Record excerpts>
────────────────────

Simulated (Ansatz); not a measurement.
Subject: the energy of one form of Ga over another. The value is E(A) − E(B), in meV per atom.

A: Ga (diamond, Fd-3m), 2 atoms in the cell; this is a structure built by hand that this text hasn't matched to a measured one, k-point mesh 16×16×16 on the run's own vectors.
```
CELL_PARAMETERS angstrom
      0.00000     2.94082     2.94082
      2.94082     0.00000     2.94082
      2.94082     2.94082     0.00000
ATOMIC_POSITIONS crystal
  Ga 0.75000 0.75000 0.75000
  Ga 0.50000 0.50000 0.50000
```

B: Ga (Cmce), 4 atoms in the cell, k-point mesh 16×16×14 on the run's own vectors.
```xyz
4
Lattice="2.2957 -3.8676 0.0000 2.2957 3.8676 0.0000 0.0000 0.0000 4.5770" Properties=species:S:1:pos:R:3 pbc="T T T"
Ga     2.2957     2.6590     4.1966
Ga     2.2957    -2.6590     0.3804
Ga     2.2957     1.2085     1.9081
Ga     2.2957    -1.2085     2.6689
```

────────────────────

Work instruction>
Please return exactly the lines from the opening line of the data above through the line with "Subject: the energy", both included and nothing else.

Exercise answer>
Simulated (Ansatz); not a measurement.
Subject: the energy of one form of Ga over another. The value is E(A) − E(B), in meV per atom.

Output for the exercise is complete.